• [REQUIREMENT]:
Begin with the first line of the entries below and reproduce each line exactly, ending with the line that holds "CdAu is run".

┄┄┄┄┄┄

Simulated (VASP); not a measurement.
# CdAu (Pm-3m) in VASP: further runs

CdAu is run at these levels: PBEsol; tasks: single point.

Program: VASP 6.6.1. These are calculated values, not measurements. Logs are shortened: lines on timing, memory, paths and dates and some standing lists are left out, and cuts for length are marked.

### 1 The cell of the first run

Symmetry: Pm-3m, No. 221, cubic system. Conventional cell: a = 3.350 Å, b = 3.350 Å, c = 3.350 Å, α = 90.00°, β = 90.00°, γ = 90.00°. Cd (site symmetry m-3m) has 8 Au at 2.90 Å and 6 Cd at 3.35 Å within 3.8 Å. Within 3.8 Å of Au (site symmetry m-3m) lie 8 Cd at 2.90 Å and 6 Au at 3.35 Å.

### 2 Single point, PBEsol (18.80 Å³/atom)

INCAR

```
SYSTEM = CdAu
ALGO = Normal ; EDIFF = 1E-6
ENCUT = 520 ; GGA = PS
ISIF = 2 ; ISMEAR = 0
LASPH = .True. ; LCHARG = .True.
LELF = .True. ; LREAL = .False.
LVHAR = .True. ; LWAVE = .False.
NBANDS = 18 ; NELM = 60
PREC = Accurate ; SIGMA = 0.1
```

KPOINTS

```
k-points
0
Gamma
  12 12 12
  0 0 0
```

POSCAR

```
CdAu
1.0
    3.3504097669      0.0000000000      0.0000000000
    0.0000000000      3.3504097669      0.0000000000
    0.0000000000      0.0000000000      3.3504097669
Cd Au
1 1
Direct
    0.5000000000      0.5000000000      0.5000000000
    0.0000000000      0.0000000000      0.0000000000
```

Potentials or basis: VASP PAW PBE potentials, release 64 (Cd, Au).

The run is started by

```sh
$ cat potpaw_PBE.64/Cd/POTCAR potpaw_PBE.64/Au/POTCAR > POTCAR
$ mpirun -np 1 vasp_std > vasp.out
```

┄┄┄┄┄┄

• [YOUR RESPONSE]:
Simulated (VASP); not a measurement.
# CdAu (Pm-3m) in VASP: further runs

CdAu is run at these levels: PBEsol; tasks: single point.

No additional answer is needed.